■ ■ ■ ■ ■

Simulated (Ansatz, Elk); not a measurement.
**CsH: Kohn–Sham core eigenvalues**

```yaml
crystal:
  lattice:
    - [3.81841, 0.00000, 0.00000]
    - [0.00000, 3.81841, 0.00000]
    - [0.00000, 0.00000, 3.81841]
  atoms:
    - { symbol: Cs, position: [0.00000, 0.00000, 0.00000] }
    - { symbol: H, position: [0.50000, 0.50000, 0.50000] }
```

■ ■ ■ ■ ■

Action item:
Going line by line, set down the data above exactly as given.

Solution:
Simulated (Ansatz, Elk); not a measurement.
**CsH: Kohn–Sham core eigenvalues**

```yaml
crystal:
  lattice:
    - [3.81841, 0.00000, 0.00000]
    - [0.00000, 3.81841, 0.00000]
    - [0.00000, 0.00000, 3.81841]
  atoms:
    - { symbol: Cs, position: [0.00000, 0.00000, 0.00000] }
    - { symbol: H, position: [0.50000, 0.50000, 0.50000] }
```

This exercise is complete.